◆ Assigned task
Every entry needs to be duplicated exactly.

◆ Stored data
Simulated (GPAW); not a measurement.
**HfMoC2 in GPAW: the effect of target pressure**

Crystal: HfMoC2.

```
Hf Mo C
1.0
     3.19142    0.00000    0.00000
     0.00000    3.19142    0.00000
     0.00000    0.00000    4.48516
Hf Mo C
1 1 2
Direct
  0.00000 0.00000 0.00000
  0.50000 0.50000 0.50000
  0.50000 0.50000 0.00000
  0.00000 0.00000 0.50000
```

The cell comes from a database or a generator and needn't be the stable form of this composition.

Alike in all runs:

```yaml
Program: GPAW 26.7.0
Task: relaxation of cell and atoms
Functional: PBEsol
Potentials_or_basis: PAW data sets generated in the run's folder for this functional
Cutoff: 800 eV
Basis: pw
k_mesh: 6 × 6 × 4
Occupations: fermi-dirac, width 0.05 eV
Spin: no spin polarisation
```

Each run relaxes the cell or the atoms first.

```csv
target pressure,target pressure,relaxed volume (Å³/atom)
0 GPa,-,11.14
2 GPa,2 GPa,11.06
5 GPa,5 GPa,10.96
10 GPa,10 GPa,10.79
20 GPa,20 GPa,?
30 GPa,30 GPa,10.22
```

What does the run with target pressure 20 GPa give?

◆ Exercise solution
Simulated (GPAW); not a measurement.
**HfMoC2 in GPAW: the effect of target pressure**

Crystal: HfMoC2.

```
Hf Mo C
1.0
     3.19142    0.00000    0.00000
     0.00000    3.19142    0.00000
     0.00000    0.00000    4.48516
Hf Mo C
1 1 2
Direct
  0.00000 0.00000 0.00000
  0.50000 0.50000 0.50000
  0.50000 0.50000 0.00000
  0.00000 0.00000 0.50000
```

The cell comes from a database or a generator and needn't be the stable form of this composition.

Alike in all runs:

```yaml
Program: GPAW 26.7.0
Task: relaxation of cell and atoms
Functional: PBEsol
Potentials_or_basis: PAW data sets generated in the run's folder for this functional
Cutoff: 800 eV
Basis: pw
k_mesh: 6 × 6 × 4
Occupations: fermi-dirac, width 0.05 eV
Spin: no spin polarisation
```

Each run relaxes the cell or the atoms first.

```csv
target pressure,target pressure,relaxed volume (Å³/atom)
0 GPa,-,11.14
2 GPa,2 GPa,11.06
5 GPa,5 GPa,10.96
10 GPa,10 GPa,10.79
20 GPa,20 GPa,?
30 GPa,30 GPa,10.22
```

What does the run with target pressure 20 GPa give?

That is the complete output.